Action item: The full listing should be reproduced exactly as it appears.

Record extracts:
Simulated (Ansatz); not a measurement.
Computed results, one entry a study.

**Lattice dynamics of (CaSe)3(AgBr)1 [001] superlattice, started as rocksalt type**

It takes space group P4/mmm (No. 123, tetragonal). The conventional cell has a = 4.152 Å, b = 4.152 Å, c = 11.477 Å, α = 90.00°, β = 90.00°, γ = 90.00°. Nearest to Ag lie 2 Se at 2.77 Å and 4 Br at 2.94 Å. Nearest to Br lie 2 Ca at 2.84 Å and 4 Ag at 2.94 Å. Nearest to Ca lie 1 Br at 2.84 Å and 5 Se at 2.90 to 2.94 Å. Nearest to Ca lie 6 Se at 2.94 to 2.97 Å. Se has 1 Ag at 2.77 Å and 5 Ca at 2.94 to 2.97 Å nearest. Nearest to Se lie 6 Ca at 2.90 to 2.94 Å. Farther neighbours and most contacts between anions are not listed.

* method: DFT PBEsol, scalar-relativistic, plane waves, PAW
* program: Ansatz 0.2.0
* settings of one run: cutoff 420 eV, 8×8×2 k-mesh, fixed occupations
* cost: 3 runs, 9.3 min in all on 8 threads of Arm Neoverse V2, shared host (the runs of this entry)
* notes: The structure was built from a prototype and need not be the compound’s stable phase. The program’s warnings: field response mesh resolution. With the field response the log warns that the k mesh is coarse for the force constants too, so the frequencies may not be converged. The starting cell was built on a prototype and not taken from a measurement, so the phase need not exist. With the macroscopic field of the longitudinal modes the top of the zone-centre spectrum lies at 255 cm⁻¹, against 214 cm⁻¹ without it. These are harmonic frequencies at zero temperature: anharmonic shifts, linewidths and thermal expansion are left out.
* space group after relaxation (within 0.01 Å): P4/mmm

Task answer:
Simulated (Ansatz); not a measurement.
Computed results, one entry a study.

**Lattice dynamics of (CaSe)3(AgBr)1 [001] superlattice, started as rocksalt type**

It takes space group P4/mmm (No. 123, tetragonal). The conventional cell has a = 4.152 Å, b = 4.152 Å, c = 11.477 Å, α = 90.00°, β = 90.00°, γ = 90.00°. Nearest to Ag lie 2 Se at 2.77 Å and 4 Br at 2.94 Å. Nearest to Br lie 2 Ca at 2.84 Å and 4 Ag at 2.94 Å. Nearest to Ca lie 1 Br at 2.84 Å and 5 Se at 2.90 to 2.94 Å. Nearest to Ca lie 6 Se at 2.94 to 2.97 Å. Se has 1 Ag at 2.77 Å and 5 Ca at 2.94 to 2.97 Å nearest. Nearest to Se lie 6 Ca at 2.90 to 2.94 Å. Farther neighbours and most contacts between anions are not listed.

* method: DFT PBEsol, scalar-relativistic, plane waves, PAW
* program: Ansatz 0.2.0
* settings of one run: cutoff 420 eV, 8×8×2 k-mesh, fixed occupations
* cost: 3 runs, 9.3 min in all on 8 threads of Arm Neoverse V2, shared host (the runs of this entry)
* notes: The structure was built from a prototype and need not be the compound’s stable phase. The program’s warnings: field response mesh resolution. With the field response the log warns that the k mesh is coarse for the force constants too, so the frequencies may not be converged. The starting cell was built on a prototype and not taken from a measurement, so the phase need not exist. With the macroscopic field of the longitudinal modes the top of the zone-centre spectrum lies at 255 cm⁻¹, against 214 cm⁻¹ without it. These are harmonic frequencies at zero temperature: anharmonic shifts, linewidths and thermal expansion are left out.
* space group after relaxation (within 0.01 Å): P4/mmm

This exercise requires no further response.